- **DATASET**:
|---|
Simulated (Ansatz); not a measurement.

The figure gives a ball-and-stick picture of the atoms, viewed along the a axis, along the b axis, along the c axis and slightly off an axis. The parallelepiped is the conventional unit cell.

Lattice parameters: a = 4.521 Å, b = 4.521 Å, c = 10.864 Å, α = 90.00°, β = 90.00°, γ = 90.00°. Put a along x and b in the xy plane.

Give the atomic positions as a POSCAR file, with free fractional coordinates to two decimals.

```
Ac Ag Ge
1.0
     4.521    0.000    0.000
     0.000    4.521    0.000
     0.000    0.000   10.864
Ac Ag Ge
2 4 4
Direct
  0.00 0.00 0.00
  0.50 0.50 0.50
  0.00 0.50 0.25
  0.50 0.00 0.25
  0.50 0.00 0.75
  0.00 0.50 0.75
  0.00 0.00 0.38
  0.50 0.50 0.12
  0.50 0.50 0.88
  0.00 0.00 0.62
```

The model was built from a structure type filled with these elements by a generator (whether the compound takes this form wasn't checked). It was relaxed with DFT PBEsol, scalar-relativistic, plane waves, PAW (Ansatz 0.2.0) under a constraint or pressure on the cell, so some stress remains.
|---|

Of all the entries above, retype exactly the lines from the line with "The figure gives" to the line with "Lattice parameters: a", both included, and no others.

The figure gives a ball-and-stick picture of the atoms, viewed along the a axis, along the b axis, along the c axis and slightly off an axis. The parallelepiped is the conventional unit cell.

Lattice parameters: a = 4.521 Å, b = 4.521 Å, c = 10.864 Å, α = 90.00°, β = 90.00°, γ = 90.00°. Put a along x and b in the xy plane.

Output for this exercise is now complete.